= Data to examine =
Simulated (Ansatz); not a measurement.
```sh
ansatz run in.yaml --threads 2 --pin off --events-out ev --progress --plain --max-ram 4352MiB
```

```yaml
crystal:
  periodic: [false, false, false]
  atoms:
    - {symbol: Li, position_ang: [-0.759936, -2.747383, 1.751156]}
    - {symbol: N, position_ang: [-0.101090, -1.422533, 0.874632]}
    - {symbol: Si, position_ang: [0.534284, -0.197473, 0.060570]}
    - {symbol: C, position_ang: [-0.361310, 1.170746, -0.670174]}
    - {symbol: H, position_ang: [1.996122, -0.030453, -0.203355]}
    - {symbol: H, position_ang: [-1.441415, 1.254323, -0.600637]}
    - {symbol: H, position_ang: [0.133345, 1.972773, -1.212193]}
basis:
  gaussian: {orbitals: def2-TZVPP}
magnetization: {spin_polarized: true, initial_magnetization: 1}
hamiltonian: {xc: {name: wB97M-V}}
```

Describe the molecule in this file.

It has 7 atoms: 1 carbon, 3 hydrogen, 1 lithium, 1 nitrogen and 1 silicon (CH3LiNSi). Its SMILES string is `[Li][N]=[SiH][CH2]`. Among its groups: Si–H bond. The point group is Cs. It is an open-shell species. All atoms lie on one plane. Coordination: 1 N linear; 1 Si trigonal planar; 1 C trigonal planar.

= Action item =
All lines from the start of the entries through the line where "Describe the molecule in this file." sits should be duplicated exactly, with nothing else in the output.

= Answer area =
Simulated (Ansatz); not a measurement.
```sh
ansatz run in.yaml --threads 2 --pin off --events-out ev --progress --plain --max-ram 4352MiB
```

```yaml
crystal:
  periodic: [false, false, false]
  atoms:
    - {symbol: Li, position_ang: [-0.759936, -2.747383, 1.751156]}
    - {symbol: N, position_ang: [-0.101090, -1.422533, 0.874632]}
    - {symbol: Si, position_ang: [0.534284, -0.197473, 0.060570]}
    - {symbol: C, position_ang: [-0.361310, 1.170746, -0.670174]}
    - {symbol: H, position_ang: [1.996122, -0.030453, -0.203355]}
    - {symbol: H, position_ang: [-1.441415, 1.254323, -0.600637]}
    - {symbol: H, position_ang: [0.133345, 1.972773, -1.212193]}
basis:
  gaussian: {orbitals: def2-TZVPP}
magnetization: {spin_polarized: true, initial_magnetization: 1}
hamiltonian: {xc: {name: wB97M-V}}
```

Describe the molecule in this file.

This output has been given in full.